(DATA EXTRACT)
··········

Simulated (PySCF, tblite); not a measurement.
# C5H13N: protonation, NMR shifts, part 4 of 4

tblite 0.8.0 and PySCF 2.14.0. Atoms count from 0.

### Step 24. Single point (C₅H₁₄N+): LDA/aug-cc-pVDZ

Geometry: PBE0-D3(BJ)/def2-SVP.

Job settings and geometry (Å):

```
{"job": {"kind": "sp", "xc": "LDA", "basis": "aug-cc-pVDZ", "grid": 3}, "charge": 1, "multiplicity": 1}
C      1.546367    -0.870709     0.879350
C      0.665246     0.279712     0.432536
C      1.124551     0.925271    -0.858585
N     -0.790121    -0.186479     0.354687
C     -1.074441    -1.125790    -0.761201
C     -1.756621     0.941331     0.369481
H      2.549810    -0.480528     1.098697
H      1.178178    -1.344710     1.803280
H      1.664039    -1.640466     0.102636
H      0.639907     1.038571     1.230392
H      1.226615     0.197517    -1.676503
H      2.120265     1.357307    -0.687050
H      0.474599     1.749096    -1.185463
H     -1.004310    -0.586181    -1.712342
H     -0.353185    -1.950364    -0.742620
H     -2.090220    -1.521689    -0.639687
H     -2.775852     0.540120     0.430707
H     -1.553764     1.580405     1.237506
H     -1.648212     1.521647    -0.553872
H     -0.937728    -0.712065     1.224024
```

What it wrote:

··········

(ASSIGNED TASK) Write down all the entries again without a single difference.

(PROBLEM SOLUTION)
Simulated (PySCF, tblite); not a measurement.
# C5H13N: protonation, NMR shifts, part 4 of 4

tblite 0.8.0 and PySCF 2.14.0. Atoms count from 0.

### Step 24. Single point (C₅H₁₄N+): LDA/aug-cc-pVDZ

Geometry: PBE0-D3(BJ)/def2-SVP.

Job settings and geometry (Å):

```
{"job": {"kind": "sp", "xc": "LDA", "basis": "aug-cc-pVDZ", "grid": 3}, "charge": 1, "multiplicity": 1}
C      1.546367    -0.870709     0.879350
C      0.665246     0.279712     0.432536
C      1.124551     0.925271    -0.858585
N     -0.790121    -0.186479     0.354687
C     -1.074441    -1.125790    -0.761201
C     -1.756621     0.941331     0.369481
H      2.549810    -0.480528     1.098697
H      1.178178    -1.344710     1.803280
H      1.664039    -1.640466     0.102636
H      0.639907     1.038571     1.230392
H      1.226615     0.197517    -1.676503
H      2.120265     1.357307    -0.687050
H      0.474599     1.749096    -1.185463
H     -1.004310    -0.586181    -1.712342
H     -0.353185    -1.950364    -0.742620
H     -2.090220    -1.521689    -0.639687
H     -2.775852     0.540120     0.430707
H     -1.553764     1.580405     1.237506
H     -1.648212     1.521647    -0.553872
H     -0.937728    -0.712065     1.224024
```

What it wrote:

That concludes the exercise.